Required action: Can you write out the whole listing exactly?

------------------------------------------------------------

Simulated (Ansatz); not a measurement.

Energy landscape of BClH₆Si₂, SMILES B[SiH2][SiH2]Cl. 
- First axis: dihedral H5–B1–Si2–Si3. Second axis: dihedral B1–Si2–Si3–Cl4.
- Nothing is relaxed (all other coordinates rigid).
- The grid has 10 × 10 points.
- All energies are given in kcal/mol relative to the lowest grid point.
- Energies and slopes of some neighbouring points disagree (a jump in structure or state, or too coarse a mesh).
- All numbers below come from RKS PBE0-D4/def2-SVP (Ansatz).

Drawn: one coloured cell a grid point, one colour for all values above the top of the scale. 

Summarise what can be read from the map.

------------------------------------------------------------

Answer section:
Simulated (Ansatz); not a measurement.

Energy landscape of BClH₆Si₂, SMILES B[SiH2][SiH2]Cl. 
- First axis: dihedral H5–B1–Si2–Si3. Second axis: dihedral B1–Si2–Si3–Cl4.
- Nothing is relaxed (all other coordinates rigid).
- The grid has 10 × 10 points.
- All energies are given in kcal/mol relative to the lowest grid point.
- Energies and slopes of some neighbouring points disagree (a jump in structure or state, or too coarse a mesh).
- All numbers below come from RKS PBE0-D4/def2-SVP (Ansatz).

Drawn: one coloured cell a grid point, one colour for all values above the top of the scale. 

Summarise what can be read from the map.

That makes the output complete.